Repeat the entries shown below with every word and mark intact.

** Opening Extracted information block **
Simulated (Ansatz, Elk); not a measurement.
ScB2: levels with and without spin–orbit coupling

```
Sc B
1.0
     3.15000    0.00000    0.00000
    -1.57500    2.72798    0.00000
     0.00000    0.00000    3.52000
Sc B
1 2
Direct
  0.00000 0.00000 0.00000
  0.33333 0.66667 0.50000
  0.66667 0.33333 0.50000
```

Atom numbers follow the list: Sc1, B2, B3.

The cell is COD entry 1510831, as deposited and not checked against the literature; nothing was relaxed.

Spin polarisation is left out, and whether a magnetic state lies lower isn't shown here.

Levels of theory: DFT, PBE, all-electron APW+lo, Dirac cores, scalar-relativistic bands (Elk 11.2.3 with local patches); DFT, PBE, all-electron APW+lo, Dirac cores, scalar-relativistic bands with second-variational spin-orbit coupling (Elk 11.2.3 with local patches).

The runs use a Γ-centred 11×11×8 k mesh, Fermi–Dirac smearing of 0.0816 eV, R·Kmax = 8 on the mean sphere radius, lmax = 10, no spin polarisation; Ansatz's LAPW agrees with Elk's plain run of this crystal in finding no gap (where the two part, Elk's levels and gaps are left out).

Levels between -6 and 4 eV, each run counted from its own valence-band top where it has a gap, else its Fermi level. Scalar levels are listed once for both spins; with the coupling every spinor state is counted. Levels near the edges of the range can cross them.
** Closing Extracted information block **

* [Expected answer]
Simulated (Ansatz, Elk); not a measurement.
ScB2: levels with and without spin–orbit coupling

```
Sc B
1.0
     3.15000    0.00000    0.00000
    -1.57500    2.72798    0.00000
     0.00000    0.00000    3.52000
Sc B
1 2
Direct
  0.00000 0.00000 0.00000
  0.33333 0.66667 0.50000
  0.66667 0.33333 0.50000
```

Atom numbers follow the list: Sc1, B2, B3.

The cell is COD entry 1510831, as deposited and not checked against the literature; nothing was relaxed.

Spin polarisation is left out, and whether a magnetic state lies lower isn't shown here.

Levels of theory: DFT, PBE, all-electron APW+lo, Dirac cores, scalar-relativistic bands (Elk 11.2.3 with local patches); DFT, PBE, all-electron APW+lo, Dirac cores, scalar-relativistic bands with second-variational spin-orbit coupling (Elk 11.2.3 with local patches).

The runs use a Γ-centred 11×11×8 k mesh, Fermi–Dirac smearing of 0.0816 eV, R·Kmax = 8 on the mean sphere radius, lmax = 10, no spin polarisation; Ansatz's LAPW agrees with Elk's plain run of this crystal in finding no gap (where the two part, Elk's levels and gaps are left out).

Levels between -6 and 4 eV, each run counted from its own valence-band top where it has a gap, else its Fermi level. Scalar levels are listed once for both spins; with the coupling every spinor state is counted. Levels near the edges of the range can cross them.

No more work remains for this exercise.